• **Assigned task**
In the data below, find the line containing "planes are (102).", then set down that line and every later line up to and including the line containing "and 2θ = 5.0°.", exactly.

BEGIN

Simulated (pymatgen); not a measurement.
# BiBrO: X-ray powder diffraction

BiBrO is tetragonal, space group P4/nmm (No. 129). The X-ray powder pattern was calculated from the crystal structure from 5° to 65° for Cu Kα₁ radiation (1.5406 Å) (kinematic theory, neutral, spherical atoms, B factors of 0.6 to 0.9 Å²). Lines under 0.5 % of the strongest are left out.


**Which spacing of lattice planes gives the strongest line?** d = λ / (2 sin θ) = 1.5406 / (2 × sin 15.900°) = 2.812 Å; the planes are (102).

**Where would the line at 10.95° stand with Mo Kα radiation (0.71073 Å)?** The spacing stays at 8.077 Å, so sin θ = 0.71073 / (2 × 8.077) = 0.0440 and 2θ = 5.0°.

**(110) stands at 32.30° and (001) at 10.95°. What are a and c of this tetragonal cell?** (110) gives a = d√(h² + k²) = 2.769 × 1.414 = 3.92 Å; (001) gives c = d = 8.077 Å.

END

• **Reply**
**Which spacing of lattice planes gives the strongest line?** d = λ / (2 sin θ) = 1.5406 / (2 × sin 15.900°) = 2.812 Å; the planes are (102).

**Where would the line at 10.95° stand with Mo Kα radiation (0.71073 Å)?** The spacing stays at 8.077 Å, so sin θ = 0.71073 / (2 × 8.077) = 0.0440 and 2θ = 5.0°.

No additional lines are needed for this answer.